Source material -
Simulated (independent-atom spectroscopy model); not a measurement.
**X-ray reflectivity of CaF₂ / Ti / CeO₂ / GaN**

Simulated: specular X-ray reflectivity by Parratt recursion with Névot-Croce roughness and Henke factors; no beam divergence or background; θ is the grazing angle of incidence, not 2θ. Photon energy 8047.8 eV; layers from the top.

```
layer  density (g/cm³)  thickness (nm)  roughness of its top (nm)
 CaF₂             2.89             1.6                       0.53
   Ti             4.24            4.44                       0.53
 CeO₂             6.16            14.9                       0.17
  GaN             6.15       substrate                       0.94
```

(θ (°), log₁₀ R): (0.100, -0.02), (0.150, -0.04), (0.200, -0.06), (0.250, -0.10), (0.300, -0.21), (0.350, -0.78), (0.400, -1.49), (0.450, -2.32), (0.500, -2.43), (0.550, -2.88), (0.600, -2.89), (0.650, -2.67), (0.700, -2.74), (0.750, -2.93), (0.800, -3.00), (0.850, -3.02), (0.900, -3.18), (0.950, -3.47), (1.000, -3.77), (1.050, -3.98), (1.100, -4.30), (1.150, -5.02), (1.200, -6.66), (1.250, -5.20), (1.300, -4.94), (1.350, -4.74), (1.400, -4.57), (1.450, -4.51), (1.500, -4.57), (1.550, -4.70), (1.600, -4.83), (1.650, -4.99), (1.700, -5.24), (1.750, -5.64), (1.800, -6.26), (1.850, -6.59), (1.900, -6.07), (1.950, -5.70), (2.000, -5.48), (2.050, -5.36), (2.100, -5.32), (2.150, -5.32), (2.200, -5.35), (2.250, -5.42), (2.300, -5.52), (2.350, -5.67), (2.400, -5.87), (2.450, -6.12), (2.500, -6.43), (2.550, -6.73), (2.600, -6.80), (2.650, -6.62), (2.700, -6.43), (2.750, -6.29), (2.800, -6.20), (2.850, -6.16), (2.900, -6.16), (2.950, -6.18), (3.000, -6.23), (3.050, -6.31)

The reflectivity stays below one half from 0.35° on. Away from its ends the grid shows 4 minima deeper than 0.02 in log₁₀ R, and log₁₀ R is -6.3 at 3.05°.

Activity - Of all the entries above, output exactly the lines between the one holding "CeO₂ / GaN**" and the one holding "(θ (°), log₁₀", inclusive.

Exercise result -
**X-ray reflectivity of CaF₂ / Ti / CeO₂ / GaN**

Simulated: specular X-ray reflectivity by Parratt recursion with Névot-Croce roughness and Henke factors; no beam divergence or background; θ is the grazing angle of incidence, not 2θ. Photon energy 8047.8 eV; layers from the top.

```
layer  density (g/cm³)  thickness (nm)  roughness of its top (nm)
 CaF₂             2.89             1.6                       0.53
   Ti             4.24            4.44                       0.53
 CeO₂             6.16            14.9                       0.17
  GaN             6.15       substrate                       0.94
```

(θ (°), log₁₀ R): (0.100, -0.02), (0.150, -0.04), (0.200, -0.06), (0.250, -0.10), (0.300, -0.21), (0.350, -0.78), (0.400, -1.49), (0.450, -2.32), (0.500, -2.43), (0.550, -2.88), (0.600, -2.89), (0.650, -2.67), (0.700, -2.74), (0.750, -2.93), (0.800, -3.00), (0.850, -3.02), (0.900, -3.18), (0.950, -3.47), (1.000, -3.77), (1.050, -3.98), (1.100, -4.30), (1.150, -5.02), (1.200, -6.66), (1.250, -5.20), (1.300, -4.94), (1.350, -4.74), (1.400, -4.57), (1.450, -4.51), (1.500, -4.57), (1.550, -4.70), (1.600, -4.83), (1.650, -4.99), (1.700, -5.24), (1.750, -5.64), (1.800, -6.26), (1.850, -6.59), (1.900, -6.07), (1.950, -5.70), (2.000, -5.48), (2.050, -5.36), (2.100, -5.32), (2.150, -5.32), (2.200, -5.35), (2.250, -5.42), (2.300, -5.52), (2.350, -5.67), (2.400, -5.87), (2.450, -6.12), (2.500, -6.43), (2.550, -6.73), (2.600, -6.80), (2.650, -6.62), (2.700, -6.43), (2.750, -6.29), (2.800, -6.20), (2.850, -6.16), (2.900, -6.16), (2.950, -6.18), (3.000, -6.23), (3.050, -6.31)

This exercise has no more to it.